• **Work request**
Write out, word for word, only the data from its first line to the line containing "Question: How do".

**** Input data ****
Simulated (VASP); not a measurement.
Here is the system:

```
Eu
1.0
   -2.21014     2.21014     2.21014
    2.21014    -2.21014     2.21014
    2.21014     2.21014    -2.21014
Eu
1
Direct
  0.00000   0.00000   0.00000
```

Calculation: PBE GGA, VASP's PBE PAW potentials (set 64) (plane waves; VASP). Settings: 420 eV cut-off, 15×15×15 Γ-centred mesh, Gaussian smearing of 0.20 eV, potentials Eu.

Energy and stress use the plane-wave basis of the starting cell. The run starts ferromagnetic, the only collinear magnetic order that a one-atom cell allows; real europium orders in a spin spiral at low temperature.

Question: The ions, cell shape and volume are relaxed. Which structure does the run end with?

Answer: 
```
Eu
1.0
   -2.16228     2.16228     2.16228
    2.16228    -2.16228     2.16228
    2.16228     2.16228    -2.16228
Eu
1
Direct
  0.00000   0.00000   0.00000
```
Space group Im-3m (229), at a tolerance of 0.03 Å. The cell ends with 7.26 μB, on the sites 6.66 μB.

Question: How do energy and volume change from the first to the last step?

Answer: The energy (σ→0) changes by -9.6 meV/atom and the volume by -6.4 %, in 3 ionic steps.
****

• **Response area**
Simulated (VASP); not a measurement.
Here is the system:

```
Eu
1.0
   -2.21014     2.21014     2.21014
    2.21014    -2.21014     2.21014
    2.21014     2.21014    -2.21014
Eu
1
Direct
  0.00000   0.00000   0.00000
```

Calculation: PBE GGA, VASP's PBE PAW potentials (set 64) (plane waves; VASP). Settings: 420 eV cut-off, 15×15×15 Γ-centred mesh, Gaussian smearing of 0.20 eV, potentials Eu.

Energy and stress use the plane-wave basis of the starting cell. The run starts ferromagnetic, the only collinear magnetic order that a one-atom cell allows; real europium orders in a spin spiral at low temperature.

Question: The ions, cell shape and volume are relaxed. Which structure does the run end with?

Answer: 
```
Eu
1.0
   -2.16228     2.16228     2.16228
    2.16228    -2.16228     2.16228
    2.16228     2.16228    -2.16228
Eu
1
Direct
  0.00000   0.00000   0.00000
```
Space group Im-3m (229), at a tolerance of 0.03 Å. The cell ends with 7.26 μB, on the sites 6.66 μB.

Question: How do energy and volume change from the first to the last step?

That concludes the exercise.